— Dataset entries —
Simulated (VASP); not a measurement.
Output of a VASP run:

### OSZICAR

— Work instruction —
Give the entries again in full, exactly as they are written.

— Task answer —
Simulated (VASP); not a measurement.
Output of a VASP run:

### OSZICAR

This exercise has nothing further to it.